+++ SUPPLIED MATERIAL

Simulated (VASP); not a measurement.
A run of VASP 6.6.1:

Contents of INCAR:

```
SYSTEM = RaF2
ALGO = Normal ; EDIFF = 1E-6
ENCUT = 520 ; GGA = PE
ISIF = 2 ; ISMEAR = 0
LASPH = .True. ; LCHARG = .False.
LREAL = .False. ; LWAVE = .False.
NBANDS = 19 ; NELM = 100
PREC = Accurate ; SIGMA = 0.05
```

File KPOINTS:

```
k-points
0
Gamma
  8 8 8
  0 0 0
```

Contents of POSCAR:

++++++

WORK ITEM: Print every entry exactly as it appears.

ANSWER SPACE:
Simulated (VASP); not a measurement.
A run of VASP 6.6.1:

Contents of INCAR:

```
SYSTEM = RaF2
ALGO = Normal ; EDIFF = 1E-6
ENCUT = 520 ; GGA = PE
ISIF = 2 ; ISMEAR = 0
LASPH = .True. ; LCHARG = .False.
LREAL = .False. ; LWAVE = .False.
NBANDS = 19 ; NELM = 100
PREC = Accurate ; SIGMA = 0.05
```

File KPOINTS:

```
k-points
0
Gamma
  8 8 8
  0 0 0
```

Contents of POSCAR:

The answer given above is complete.